### Assigned task
Please output the whole listing below exactly as it is.

### Material supplied
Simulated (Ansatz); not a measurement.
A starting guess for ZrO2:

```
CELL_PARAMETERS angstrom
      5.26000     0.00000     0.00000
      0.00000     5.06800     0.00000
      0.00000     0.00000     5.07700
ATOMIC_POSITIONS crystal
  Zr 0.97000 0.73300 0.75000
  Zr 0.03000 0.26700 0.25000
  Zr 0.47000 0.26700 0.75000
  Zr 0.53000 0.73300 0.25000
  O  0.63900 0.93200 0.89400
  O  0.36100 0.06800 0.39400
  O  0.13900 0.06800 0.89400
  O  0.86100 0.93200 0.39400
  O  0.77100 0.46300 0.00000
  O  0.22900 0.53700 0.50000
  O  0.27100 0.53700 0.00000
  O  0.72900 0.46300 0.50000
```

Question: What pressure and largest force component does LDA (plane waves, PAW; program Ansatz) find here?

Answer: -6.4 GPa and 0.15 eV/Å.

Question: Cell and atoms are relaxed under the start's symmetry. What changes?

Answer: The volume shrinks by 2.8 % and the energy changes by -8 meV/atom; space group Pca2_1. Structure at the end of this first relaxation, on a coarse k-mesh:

### Written solution
Simulated (Ansatz); not a measurement.
A starting guess for ZrO2:

```
CELL_PARAMETERS angstrom
      5.26000     0.00000     0.00000
      0.00000     5.06800     0.00000
      0.00000     0.00000     5.07700
ATOMIC_POSITIONS crystal
  Zr 0.97000 0.73300 0.75000
  Zr 0.03000 0.26700 0.25000
  Zr 0.47000 0.26700 0.75000
  Zr 0.53000 0.73300 0.25000
  O  0.63900 0.93200 0.89400
  O  0.36100 0.06800 0.39400
  O  0.13900 0.06800 0.89400
  O  0.86100 0.93200 0.39400
  O  0.77100 0.46300 0.00000
  O  0.22900 0.53700 0.50000
  O  0.27100 0.53700 0.00000
  O  0.72900 0.46300 0.50000
```

Question: What pressure and largest force component does LDA (plane waves, PAW; program Ansatz) find here?

Answer: -6.4 GPa and 0.15 eV/Å.

Question: Cell and atoms are relaxed under the start's symmetry. What changes?

Answer: The volume shrinks by 2.8 % and the energy changes by -8 meV/atom; space group Pca2_1. Structure at the end of this first relaxation, on a coarse k-mesh:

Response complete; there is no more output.